BRIEF -
Starting at the line that has "# Ni2Ge: further runs on the relaxed cell" and stopping after the line that has "to begin with**", reproduce the listing below exactly; omit everything else.

GIVEN DATA -
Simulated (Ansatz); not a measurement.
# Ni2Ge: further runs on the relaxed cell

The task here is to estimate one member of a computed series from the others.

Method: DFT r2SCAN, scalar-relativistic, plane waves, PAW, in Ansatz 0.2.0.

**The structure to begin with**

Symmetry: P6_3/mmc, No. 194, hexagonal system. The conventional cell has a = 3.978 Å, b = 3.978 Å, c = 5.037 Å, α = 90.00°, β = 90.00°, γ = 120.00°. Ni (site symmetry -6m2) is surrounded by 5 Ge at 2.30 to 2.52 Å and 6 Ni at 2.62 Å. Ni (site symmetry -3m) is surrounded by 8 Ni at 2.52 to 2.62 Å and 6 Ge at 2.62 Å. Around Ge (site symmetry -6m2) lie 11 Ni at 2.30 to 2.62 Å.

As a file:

RESPONSE BOX -
# Ni2Ge: further runs on the relaxed cell

The task here is to estimate one member of a computed series from the others.

Method: DFT r2SCAN, scalar-relativistic, plane waves, PAW, in Ansatz 0.2.0.

**The structure to begin with**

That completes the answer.